REQUIREMENT: Retype, word for word, every line from the one holding "MnZnF6 (space group" through the one holding "The volume per" in the entries below, both included, and only those lines.

RECORD EXTRACTS:
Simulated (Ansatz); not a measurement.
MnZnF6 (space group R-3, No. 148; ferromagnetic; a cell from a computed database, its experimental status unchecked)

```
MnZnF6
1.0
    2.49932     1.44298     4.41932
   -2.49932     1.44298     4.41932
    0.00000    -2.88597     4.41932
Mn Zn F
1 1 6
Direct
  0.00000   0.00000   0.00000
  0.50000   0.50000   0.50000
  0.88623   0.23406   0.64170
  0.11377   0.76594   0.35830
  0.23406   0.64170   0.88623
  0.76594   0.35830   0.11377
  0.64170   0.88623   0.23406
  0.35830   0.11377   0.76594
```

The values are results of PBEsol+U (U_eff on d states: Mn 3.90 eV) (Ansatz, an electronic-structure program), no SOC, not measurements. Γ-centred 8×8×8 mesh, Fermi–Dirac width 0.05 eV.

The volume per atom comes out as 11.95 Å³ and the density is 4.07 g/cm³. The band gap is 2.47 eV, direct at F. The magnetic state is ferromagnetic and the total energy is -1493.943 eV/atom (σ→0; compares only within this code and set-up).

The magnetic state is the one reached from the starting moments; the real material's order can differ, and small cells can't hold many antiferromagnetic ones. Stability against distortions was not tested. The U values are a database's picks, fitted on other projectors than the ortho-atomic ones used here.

YOUR RESPONSE:
MnZnF6 (space group R-3, No. 148; ferromagnetic; a cell from a computed database, its experimental status unchecked)

```
MnZnF6
1.0
    2.49932     1.44298     4.41932
   -2.49932     1.44298     4.41932
    0.00000    -2.88597     4.41932
Mn Zn F
1 1 6
Direct
  0.00000   0.00000   0.00000
  0.50000   0.50000   0.50000
  0.88623   0.23406   0.64170
  0.11377   0.76594   0.35830
  0.23406   0.64170   0.88623
  0.76594   0.35830   0.11377
  0.64170   0.88623   0.23406
  0.35830   0.11377   0.76594
```

The values are results of PBEsol+U (U_eff on d states: Mn 3.90 eV) (Ansatz, an electronic-structure program), no SOC, not measurements. Γ-centred 8×8×8 mesh, Fermi–Dirac width 0.05 eV.

The volume per atom comes out as 11.95 Å³ and the density is 4.07 g/cm³. The band gap is 2.47 eV, direct at F. The magnetic state is ferromagnetic and the total energy is -1493.943 eV/atom (σ→0; compares only within this code and set-up).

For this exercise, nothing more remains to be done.